ASSIGNMENT
Return the entire listing, character for character.

GIVEN ENTRIES
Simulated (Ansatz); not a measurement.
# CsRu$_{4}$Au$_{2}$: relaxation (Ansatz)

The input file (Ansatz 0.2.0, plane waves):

ANSWER SECTION
Simulated (Ansatz); not a measurement.
# CsRu$_{4}$Au$_{2}$: relaxation (Ansatz)

The input file (Ansatz 0.2.0, plane waves):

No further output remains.